-*-

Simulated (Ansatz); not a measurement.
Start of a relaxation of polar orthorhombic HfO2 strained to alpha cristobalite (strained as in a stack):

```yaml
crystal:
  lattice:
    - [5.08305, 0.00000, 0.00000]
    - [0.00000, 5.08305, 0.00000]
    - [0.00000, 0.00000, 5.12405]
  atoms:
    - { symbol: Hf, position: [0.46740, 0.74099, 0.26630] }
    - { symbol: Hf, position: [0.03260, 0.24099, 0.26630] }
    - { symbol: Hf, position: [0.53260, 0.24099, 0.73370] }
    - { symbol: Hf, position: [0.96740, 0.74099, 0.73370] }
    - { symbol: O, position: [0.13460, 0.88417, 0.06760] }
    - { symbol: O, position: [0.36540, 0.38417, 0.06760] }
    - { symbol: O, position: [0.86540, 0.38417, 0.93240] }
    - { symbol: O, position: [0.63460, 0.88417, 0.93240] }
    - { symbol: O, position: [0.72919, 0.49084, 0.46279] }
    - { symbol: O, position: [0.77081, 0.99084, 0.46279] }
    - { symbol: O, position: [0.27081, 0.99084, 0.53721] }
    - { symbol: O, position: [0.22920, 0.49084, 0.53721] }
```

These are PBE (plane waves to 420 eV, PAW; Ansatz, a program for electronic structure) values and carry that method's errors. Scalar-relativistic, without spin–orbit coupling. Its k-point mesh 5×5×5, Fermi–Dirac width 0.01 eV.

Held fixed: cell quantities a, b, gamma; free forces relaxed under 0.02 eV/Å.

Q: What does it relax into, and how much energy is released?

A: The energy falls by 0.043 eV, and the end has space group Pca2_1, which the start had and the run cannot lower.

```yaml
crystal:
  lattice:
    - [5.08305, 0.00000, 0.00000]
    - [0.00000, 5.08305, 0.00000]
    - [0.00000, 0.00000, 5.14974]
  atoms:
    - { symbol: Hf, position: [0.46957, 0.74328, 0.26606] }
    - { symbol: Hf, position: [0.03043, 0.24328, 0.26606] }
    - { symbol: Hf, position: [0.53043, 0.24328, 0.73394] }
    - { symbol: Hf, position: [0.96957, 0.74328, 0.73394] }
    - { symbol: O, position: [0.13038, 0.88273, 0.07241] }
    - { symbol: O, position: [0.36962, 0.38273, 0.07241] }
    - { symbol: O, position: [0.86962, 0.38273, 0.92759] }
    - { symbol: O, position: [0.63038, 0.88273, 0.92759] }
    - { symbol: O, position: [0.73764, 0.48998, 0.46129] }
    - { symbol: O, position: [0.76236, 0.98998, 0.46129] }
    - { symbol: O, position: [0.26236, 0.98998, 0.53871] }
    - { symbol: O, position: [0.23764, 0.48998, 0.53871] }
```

-*-

TASK ITEM –
Quote, with nothing altered, all lines from the start of the entries to the line that carries "These are PBE", inclusive.

WRITTEN REPLY –
Simulated (Ansatz); not a measurement.
Start of a relaxation of polar orthorhombic HfO2 strained to alpha cristobalite (strained as in a stack):

```yaml
crystal:
  lattice:
    - [5.08305, 0.00000, 0.00000]
    - [0.00000, 5.08305, 0.00000]
    - [0.00000, 0.00000, 5.12405]
  atoms:
    - { symbol: Hf, position: [0.46740, 0.74099, 0.26630] }
    - { symbol: Hf, position: [0.03260, 0.24099, 0.26630] }
    - { symbol: Hf, position: [0.53260, 0.24099, 0.73370] }
    - { symbol: Hf, position: [0.96740, 0.74099, 0.73370] }
    - { symbol: O, position: [0.13460, 0.88417, 0.06760] }
    - { symbol: O, position: [0.36540, 0.38417, 0.06760] }
    - { symbol: O, position: [0.86540, 0.38417, 0.93240] }
    - { symbol: O, position: [0.63460, 0.88417, 0.93240] }
    - { symbol: O, position: [0.72919, 0.49084, 0.46279] }
    - { symbol: O, position: [0.77081, 0.99084, 0.46279] }
    - { symbol: O, position: [0.27081, 0.99084, 0.53721] }
    - { symbol: O, position: [0.22920, 0.49084, 0.53721] }
```

These are PBE (plane waves to 420 eV, PAW; Ansatz, a program for electronic structure) values and carry that method's errors. Scalar-relativistic, without spin–orbit coupling. Its k-point mesh 5×5×5, Fermi–Dirac width 0.01 eV.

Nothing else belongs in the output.